▶ **Work item**: Copy out all of the material. Every line must match the original.

▶ **Extracted entries**:
==================================================

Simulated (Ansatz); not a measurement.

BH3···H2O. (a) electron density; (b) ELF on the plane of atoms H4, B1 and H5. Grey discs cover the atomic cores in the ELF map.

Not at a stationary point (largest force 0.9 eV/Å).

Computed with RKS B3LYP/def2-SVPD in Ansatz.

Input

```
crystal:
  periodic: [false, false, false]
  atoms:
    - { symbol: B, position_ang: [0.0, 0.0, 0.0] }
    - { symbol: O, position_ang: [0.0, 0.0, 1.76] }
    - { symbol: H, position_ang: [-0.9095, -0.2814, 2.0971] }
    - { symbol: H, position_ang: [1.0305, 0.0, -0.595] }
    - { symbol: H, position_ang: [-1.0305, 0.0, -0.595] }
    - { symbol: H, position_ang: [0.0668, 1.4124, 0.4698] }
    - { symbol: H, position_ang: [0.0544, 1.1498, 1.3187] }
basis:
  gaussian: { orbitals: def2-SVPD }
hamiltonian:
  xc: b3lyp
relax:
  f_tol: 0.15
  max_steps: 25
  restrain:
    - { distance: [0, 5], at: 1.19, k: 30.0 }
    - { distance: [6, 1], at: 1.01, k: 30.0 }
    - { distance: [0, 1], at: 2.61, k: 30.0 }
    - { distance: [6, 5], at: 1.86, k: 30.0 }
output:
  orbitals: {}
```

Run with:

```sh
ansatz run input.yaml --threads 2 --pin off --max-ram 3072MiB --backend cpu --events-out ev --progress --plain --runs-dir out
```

==================================================

▶ **Exercise response**:
Simulated (Ansatz); not a measurement.

BH3···H2O. (a) electron density; (b) ELF on the plane of atoms H4, B1 and H5. Grey discs cover the atomic cores in the ELF map.

Not at a stationary point (largest force 0.9 eV/Å).

Computed with RKS B3LYP/def2-SVPD in Ansatz.

Input

```
crystal:
  periodic: [false, false, false]
  atoms:
    - { symbol: B, position_ang: [0.0, 0.0, 0.0] }
    - { symbol: O, position_ang: [0.0, 0.0, 1.76] }
    - { symbol: H, position_ang: [-0.9095, -0.2814, 2.0971] }
    - { symbol: H, position_ang: [1.0305, 0.0, -0.595] }
    - { symbol: H, position_ang: [-1.0305, 0.0, -0.595] }
    - { symbol: H, position_ang: [0.0668, 1.4124, 0.4698] }
    - { symbol: H, position_ang: [0.0544, 1.1498, 1.3187] }
basis:
  gaussian: { orbitals: def2-SVPD }
hamiltonian:
  xc: b3lyp
relax:
  f_tol: 0.15
  max_steps: 25
  restrain:
    - { distance: [0, 5], at: 1.19, k: 30.0 }
    - { distance: [6, 1], at: 1.01, k: 30.0 }
    - { distance: [0, 1], at: 2.61, k: 30.0 }
    - { distance: [6, 5], at: 1.86, k: 30.0 }
output:
  orbitals: {}
```

Run with:

```sh
ansatz run input.yaml --threads 2 --pin off --max-ram 3072MiB --backend cpu --events-out ev --progress --plain --runs-dir out
```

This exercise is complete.